[Given information]
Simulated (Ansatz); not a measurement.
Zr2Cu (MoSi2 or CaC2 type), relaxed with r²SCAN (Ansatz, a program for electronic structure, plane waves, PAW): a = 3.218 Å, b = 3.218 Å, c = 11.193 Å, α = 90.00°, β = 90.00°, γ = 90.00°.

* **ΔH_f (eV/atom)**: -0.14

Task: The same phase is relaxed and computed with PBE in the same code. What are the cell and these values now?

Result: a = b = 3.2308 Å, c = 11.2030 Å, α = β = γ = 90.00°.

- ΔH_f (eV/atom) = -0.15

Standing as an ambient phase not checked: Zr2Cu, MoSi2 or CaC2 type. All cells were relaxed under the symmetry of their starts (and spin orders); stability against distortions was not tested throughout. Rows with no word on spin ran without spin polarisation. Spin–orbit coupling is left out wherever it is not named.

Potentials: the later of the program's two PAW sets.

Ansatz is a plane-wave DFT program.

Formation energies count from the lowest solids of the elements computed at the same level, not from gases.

[Required action] Repeat every line of the data word for word until you have repeated the line that contains "Ansatz is a plane-wave DFT program.", which is the last one to include.

[Answer section]
Simulated (Ansatz); not a measurement.
Zr2Cu (MoSi2 or CaC2 type), relaxed with r²SCAN (Ansatz, a program for electronic structure, plane waves, PAW): a = 3.218 Å, b = 3.218 Å, c = 11.193 Å, α = 90.00°, β = 90.00°, γ = 90.00°.

* **ΔH_f (eV/atom)**: -0.14

Task: The same phase is relaxed and computed with PBE in the same code. What are the cell and these values now?

Result: a = b = 3.2308 Å, c = 11.2030 Å, α = β = γ = 90.00°.

- ΔH_f (eV/atom) = -0.15

Standing as an ambient phase not checked: Zr2Cu, MoSi2 or CaC2 type. All cells were relaxed under the symmetry of their starts (and spin orders); stability against distortions was not tested throughout. Rows with no word on spin ran without spin polarisation. Spin–orbit coupling is left out wherever it is not named.

Potentials: the later of the program's two PAW sets.

Ansatz is a plane-wave DFT program.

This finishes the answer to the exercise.